GIVEN ENTRIES:
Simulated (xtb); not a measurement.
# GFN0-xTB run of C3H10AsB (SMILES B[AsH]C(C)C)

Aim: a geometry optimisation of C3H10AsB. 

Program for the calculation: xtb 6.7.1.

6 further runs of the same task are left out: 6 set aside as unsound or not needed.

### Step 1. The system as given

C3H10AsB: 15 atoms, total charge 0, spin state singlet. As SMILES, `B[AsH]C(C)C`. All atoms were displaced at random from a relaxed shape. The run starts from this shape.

ACTION ITEM:
Repeat all of the material above exactly, with no line dropped.

RESPONSE BOX:
Simulated (xtb); not a measurement.
# GFN0-xTB run of C3H10AsB (SMILES B[AsH]C(C)C)

Aim: a geometry optimisation of C3H10AsB. 

Program for the calculation: xtb 6.7.1.

6 further runs of the same task are left out: 6 set aside as unsound or not needed.

### Step 1. The system as given

C3H10AsB: 15 atoms, total charge 0, spin state singlet. As SMILES, `B[AsH]C(C)C`. All atoms were displaced at random from a relaxed shape. The run starts from this shape.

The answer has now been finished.